--------

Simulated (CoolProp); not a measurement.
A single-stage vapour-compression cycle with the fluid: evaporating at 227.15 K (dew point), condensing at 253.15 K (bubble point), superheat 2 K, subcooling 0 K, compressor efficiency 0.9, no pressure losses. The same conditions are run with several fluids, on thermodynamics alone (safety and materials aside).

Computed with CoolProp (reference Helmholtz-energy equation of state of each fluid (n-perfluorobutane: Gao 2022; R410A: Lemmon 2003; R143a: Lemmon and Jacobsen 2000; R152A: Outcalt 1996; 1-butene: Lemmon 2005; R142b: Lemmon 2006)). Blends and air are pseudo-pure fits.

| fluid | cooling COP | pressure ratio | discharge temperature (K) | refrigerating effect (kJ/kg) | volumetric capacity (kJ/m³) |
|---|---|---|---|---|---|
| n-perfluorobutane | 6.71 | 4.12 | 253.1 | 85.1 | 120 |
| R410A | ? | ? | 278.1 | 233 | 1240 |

--------

▶ _ASSIGNMENT_:
From the first line to the last, retype the records exactly as they stand above.

▶ _ANSWER BOX_:
Simulated (CoolProp); not a measurement.
A single-stage vapour-compression cycle with the fluid: evaporating at 227.15 K (dew point), condensing at 253.15 K (bubble point), superheat 2 K, subcooling 0 K, compressor efficiency 0.9, no pressure losses. The same conditions are run with several fluids, on thermodynamics alone (safety and materials aside).

Computed with CoolProp (reference Helmholtz-energy equation of state of each fluid (n-perfluorobutane: Gao 2022; R410A: Lemmon 2003; R143a: Lemmon and Jacobsen 2000; R152A: Outcalt 1996; 1-butene: Lemmon 2005; R142b: Lemmon 2006)). Blends and air are pseudo-pure fits.

| fluid | cooling COP | pressure ratio | discharge temperature (K) | refrigerating effect (kJ/kg) | volumetric capacity (kJ/m³) |
|---|---|---|---|---|---|
| n-perfluorobutane | 6.71 | 4.12 | 253.1 | 85.1 | 120 |
| R410A | ? | ? | 278.1 | 233 | 1240 |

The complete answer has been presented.